RECORDS SHOWN
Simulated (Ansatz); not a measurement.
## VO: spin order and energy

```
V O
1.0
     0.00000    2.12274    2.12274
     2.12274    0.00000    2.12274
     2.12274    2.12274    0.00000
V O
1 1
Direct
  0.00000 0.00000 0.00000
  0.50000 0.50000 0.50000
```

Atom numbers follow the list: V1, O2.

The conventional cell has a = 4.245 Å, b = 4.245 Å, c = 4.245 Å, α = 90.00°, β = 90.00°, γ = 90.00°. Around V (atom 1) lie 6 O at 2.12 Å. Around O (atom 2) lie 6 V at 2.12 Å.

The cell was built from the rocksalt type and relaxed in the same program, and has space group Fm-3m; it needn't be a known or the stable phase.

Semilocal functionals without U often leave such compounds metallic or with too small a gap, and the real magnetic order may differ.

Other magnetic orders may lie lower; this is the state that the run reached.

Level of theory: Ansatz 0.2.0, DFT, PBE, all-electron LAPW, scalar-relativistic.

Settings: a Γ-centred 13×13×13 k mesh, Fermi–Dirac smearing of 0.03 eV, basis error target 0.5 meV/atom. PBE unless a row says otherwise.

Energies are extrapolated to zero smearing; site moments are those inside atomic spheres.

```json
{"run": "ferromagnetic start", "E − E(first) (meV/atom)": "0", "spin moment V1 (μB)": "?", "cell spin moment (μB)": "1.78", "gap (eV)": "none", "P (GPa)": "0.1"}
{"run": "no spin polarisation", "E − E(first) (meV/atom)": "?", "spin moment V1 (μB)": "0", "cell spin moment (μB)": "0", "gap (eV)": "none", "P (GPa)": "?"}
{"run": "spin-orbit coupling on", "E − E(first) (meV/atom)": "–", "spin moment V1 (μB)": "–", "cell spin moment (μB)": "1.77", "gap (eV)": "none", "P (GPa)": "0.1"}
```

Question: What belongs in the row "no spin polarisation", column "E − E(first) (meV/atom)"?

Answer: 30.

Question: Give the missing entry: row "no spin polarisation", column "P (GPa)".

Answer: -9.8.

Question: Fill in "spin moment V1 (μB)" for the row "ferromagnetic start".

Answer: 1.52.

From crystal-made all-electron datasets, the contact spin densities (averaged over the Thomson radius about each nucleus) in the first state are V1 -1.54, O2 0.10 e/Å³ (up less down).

WORK ITEM
Write out only the lines from the very start of the entries above to the line that includes "The conventional cell", both ends included, each one unchanged.

SOLUTION
Simulated (Ansatz); not a measurement.
## VO: spin order and energy

```
V O
1.0
     0.00000    2.12274    2.12274
     2.12274    0.00000    2.12274
     2.12274    2.12274    0.00000
V O
1 1
Direct
  0.00000 0.00000 0.00000
  0.50000 0.50000 0.50000
```

Atom numbers follow the list: V1, O2.

The conventional cell has a = 4.245 Å, b = 4.245 Å, c = 4.245 Å, α = 90.00°, β = 90.00°, γ = 90.00°. Around V (atom 1) lie 6 O at 2.12 Å. Around O (atom 2) lie 6 V at 2.12 Å.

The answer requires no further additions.